● **The data**
============

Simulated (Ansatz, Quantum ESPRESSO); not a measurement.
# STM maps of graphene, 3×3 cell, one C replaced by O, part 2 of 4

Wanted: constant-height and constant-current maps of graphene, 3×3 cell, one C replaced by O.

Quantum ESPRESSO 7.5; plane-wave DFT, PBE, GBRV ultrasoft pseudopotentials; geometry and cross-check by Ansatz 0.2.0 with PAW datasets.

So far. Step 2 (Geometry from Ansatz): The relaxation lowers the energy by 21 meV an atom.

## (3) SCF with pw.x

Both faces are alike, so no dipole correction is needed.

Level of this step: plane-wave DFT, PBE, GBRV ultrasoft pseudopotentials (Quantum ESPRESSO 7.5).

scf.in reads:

============

● **Requirement**
Retype the entire listing exactly.

● **Reply**
Simulated (Ansatz, Quantum ESPRESSO); not a measurement.
# STM maps of graphene, 3×3 cell, one C replaced by O, part 2 of 4

Wanted: constant-height and constant-current maps of graphene, 3×3 cell, one C replaced by O.

Quantum ESPRESSO 7.5; plane-wave DFT, PBE, GBRV ultrasoft pseudopotentials; geometry and cross-check by Ansatz 0.2.0 with PAW datasets.

So far. Step 2 (Geometry from Ansatz): The relaxation lowers the energy by 21 meV an atom.

## (3) SCF with pw.x

Both faces are alike, so no dipole correction is needed.

Level of this step: plane-wave DFT, PBE, GBRV ultrasoft pseudopotentials (Quantum ESPRESSO 7.5).

scf.in reads:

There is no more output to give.